▶ [Work item]:
Look through the records below for the line with "Origin of the". Return that line and each one after it up to and including the line with "The smearing width", exactly.

▶ [Excerpted records]:
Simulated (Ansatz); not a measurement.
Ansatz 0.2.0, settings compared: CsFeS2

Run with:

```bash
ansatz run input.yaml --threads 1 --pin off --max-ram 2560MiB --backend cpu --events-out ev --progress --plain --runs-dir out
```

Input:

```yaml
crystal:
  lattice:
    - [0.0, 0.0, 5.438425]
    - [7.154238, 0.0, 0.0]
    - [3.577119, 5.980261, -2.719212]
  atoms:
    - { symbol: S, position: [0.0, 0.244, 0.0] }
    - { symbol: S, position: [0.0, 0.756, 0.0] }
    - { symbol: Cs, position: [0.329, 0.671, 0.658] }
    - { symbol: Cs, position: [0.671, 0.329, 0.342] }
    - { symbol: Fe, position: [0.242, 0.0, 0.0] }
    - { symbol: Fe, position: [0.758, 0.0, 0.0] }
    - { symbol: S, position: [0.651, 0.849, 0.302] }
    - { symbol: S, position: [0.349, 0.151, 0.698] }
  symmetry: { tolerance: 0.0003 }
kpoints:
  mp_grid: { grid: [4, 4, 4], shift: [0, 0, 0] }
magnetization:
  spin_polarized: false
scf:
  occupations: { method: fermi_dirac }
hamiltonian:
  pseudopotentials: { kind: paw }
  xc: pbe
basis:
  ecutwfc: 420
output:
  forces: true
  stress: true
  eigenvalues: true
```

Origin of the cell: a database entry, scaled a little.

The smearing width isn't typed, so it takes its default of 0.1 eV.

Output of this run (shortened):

▶ [Your response]:
Origin of the cell: a database entry, scaled a little.

The smearing width isn't typed, so it takes its default of 0.1 eV.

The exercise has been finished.